Work instruction - Copy the first line of the material below and every later line through the line containing "ΔE_f (eV/atom) |", without any other output.

-- Material shown follows --

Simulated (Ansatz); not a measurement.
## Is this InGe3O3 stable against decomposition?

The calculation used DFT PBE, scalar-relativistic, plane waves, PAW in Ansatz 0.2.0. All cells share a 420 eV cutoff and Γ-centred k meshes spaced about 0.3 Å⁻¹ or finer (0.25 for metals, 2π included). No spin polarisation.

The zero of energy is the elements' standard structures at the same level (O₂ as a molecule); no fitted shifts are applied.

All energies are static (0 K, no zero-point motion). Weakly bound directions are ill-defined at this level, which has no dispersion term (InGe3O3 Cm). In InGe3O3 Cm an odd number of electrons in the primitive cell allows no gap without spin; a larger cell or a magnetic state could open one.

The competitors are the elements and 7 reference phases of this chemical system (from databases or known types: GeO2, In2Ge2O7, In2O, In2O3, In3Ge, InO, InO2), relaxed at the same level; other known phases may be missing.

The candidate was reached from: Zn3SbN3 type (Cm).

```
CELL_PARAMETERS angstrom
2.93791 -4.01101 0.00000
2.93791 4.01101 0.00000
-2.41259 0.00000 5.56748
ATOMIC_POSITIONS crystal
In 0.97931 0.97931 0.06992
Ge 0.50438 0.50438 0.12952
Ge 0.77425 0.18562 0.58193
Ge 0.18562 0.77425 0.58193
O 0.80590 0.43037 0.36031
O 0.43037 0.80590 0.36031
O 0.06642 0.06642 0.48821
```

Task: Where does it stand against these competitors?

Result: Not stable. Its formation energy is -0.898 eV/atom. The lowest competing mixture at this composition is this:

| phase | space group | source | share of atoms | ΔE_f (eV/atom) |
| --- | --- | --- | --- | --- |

-- Material shown concluded --

Solution -
Simulated (Ansatz); not a measurement.
## Is this InGe3O3 stable against decomposition?

The calculation used DFT PBE, scalar-relativistic, plane waves, PAW in Ansatz 0.2.0. All cells share a 420 eV cutoff and Γ-centred k meshes spaced about 0.3 Å⁻¹ or finer (0.25 for metals, 2π included). No spin polarisation.

The zero of energy is the elements' standard structures at the same level (O₂ as a molecule); no fitted shifts are applied.

All energies are static (0 K, no zero-point motion). Weakly bound directions are ill-defined at this level, which has no dispersion term (InGe3O3 Cm). In InGe3O3 Cm an odd number of electrons in the primitive cell allows no gap without spin; a larger cell or a magnetic state could open one.

The competitors are the elements and 7 reference phases of this chemical system (from databases or known types: GeO2, In2Ge2O7, In2O, In2O3, In3Ge, InO, InO2), relaxed at the same level; other known phases may be missing.

The candidate was reached from: Zn3SbN3 type (Cm).

```
CELL_PARAMETERS angstrom
2.93791 -4.01101 0.00000
2.93791 4.01101 0.00000
-2.41259 0.00000 5.56748
ATOMIC_POSITIONS crystal
In 0.97931 0.97931 0.06992
Ge 0.50438 0.50438 0.12952
Ge 0.77425 0.18562 0.58193
Ge 0.18562 0.77425 0.58193
O 0.80590 0.43037 0.36031
O 0.43037 0.80590 0.36031
O 0.06642 0.06642 0.48821
```

Task: Where does it stand against these competitors?

Result: Not stable. Its formation energy is -0.898 eV/atom. The lowest competing mixture at this composition is this:

| phase | space group | source | share of atoms | ΔE_f (eV/atom) |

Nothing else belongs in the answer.